<<<<

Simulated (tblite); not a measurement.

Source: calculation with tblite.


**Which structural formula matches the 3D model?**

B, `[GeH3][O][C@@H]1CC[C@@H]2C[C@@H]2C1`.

>>>>

Repeat the lines from the first one in the records through the line containing "the 3D model?**", exactly as written, and nothing else.

** Answer space **
Simulated (tblite); not a measurement.

Source: calculation with tblite.


**Which structural formula matches the 3D model?**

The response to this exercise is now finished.